### [REQUIREMENT]
Go to the line holding "CdI₂, trigonal, space" in the entries below and write out exactly every line down to and including the line holding "5.35 | 4.4 |".

╭─ DATA EXTRACT
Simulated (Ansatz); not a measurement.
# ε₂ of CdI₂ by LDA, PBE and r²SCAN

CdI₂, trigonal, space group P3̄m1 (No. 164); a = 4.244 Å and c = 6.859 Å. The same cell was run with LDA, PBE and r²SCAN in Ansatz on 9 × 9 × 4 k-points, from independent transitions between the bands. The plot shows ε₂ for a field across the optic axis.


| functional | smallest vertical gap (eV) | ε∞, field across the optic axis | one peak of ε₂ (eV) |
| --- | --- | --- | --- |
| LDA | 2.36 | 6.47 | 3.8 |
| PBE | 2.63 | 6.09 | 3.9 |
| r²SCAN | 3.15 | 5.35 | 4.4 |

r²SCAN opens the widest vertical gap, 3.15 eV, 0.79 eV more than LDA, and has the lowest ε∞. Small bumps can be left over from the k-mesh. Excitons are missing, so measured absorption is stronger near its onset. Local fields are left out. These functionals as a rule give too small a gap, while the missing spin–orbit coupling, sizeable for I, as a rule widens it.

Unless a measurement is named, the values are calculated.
╰─

### [EXERCISE ANSWER]
CdI₂, trigonal, space group P3̄m1 (No. 164); a = 4.244 Å and c = 6.859 Å. The same cell was run with LDA, PBE and r²SCAN in Ansatz on 9 × 9 × 4 k-points, from independent transitions between the bands. The plot shows ε₂ for a field across the optic axis.


| functional | smallest vertical gap (eV) | ε∞, field across the optic axis | one peak of ε₂ (eV) |
| --- | --- | --- | --- |
| LDA | 2.36 | 6.47 | 3.8 |
| PBE | 2.63 | 6.09 | 3.9 |
| r²SCAN | 3.15 | 5.35 | 4.4 |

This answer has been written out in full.